#### [BRIEF]
Write down, unchanged, the entries from the first line through the line holding "## Step 2: Geometry". Include no other line.

#### [SUPPLIED INFORMATION]
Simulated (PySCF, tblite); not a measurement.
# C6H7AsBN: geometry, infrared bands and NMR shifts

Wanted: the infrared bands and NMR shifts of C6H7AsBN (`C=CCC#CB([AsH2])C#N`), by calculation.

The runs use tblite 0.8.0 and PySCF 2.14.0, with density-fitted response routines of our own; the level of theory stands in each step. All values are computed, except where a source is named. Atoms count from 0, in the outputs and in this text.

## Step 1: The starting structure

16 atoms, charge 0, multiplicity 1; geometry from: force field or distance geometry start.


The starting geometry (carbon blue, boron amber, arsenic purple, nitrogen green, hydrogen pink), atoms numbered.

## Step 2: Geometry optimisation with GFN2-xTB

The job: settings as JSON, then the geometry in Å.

#### [EXERCISE ANSWER]
Simulated (PySCF, tblite); not a measurement.
# C6H7AsBN: geometry, infrared bands and NMR shifts

Wanted: the infrared bands and NMR shifts of C6H7AsBN (`C=CCC#CB([AsH2])C#N`), by calculation.

The runs use tblite 0.8.0 and PySCF 2.14.0, with density-fitted response routines of our own; the level of theory stands in each step. All values are computed, except where a source is named. Atoms count from 0, in the outputs and in this text.

## Step 1: The starting structure

16 atoms, charge 0, multiplicity 1; geometry from: force field or distance geometry start.


The starting geometry (carbon blue, boron amber, arsenic purple, nitrogen green, hydrogen pink), atoms numbered.

## Step 2: Geometry optimisation with GFN2-xTB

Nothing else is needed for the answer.